Set all the entries down once more, with nothing altered.

+ + + +

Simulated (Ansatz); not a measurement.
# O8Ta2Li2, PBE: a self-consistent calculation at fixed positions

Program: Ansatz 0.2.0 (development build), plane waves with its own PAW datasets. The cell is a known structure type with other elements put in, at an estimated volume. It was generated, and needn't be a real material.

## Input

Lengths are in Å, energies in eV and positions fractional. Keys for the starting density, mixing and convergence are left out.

+ + + +

▸ Expected answer:
Simulated (Ansatz); not a measurement.
# O8Ta2Li2, PBE: a self-consistent calculation at fixed positions

Program: Ansatz 0.2.0 (development build), plane waves with its own PAW datasets. The cell is a known structure type with other elements put in, at an estimated volume. It was generated, and needn't be a real material.

## Input

Lengths are in Å, energies in eV and positions fractional. Keys for the starting density, mixing and convergence are left out.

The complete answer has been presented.